▶ [Required action]: Nothing in the data should be left out, so repeat it all exactly.

○ ○ ○

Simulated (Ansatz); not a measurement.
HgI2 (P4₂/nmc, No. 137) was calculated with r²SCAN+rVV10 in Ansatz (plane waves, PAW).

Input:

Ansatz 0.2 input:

○ ○ ○

▶ [Exercise answer]:
Simulated (Ansatz); not a measurement.
HgI2 (P4₂/nmc, No. 137) was calculated with r²SCAN+rVV10 in Ansatz (plane waves, PAW).

Input:

Ansatz 0.2 input:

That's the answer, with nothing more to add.